# [Provided material]
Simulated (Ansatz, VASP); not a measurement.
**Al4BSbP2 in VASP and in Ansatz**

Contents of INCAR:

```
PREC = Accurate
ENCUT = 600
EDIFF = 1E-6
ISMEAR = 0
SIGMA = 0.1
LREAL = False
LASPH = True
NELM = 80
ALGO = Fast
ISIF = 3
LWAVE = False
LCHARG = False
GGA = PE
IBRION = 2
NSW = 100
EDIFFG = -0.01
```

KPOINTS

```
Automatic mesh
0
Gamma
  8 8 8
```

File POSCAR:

# [Work task]
Reproduce the whole listing above exactly.

# [Answer space]
Simulated (Ansatz, VASP); not a measurement.
**Al4BSbP2 in VASP and in Ansatz**

Contents of INCAR:

```
PREC = Accurate
ENCUT = 600
EDIFF = 1E-6
ISMEAR = 0
SIGMA = 0.1
LREAL = False
LASPH = True
NELM = 80
ALGO = Fast
ISIF = 3
LWAVE = False
LCHARG = False
GGA = PE
IBRION = 2
NSW = 100
EDIFFG = -0.01
```

KPOINTS

```
Automatic mesh
0
Gamma
  8 8 8
```

File POSCAR:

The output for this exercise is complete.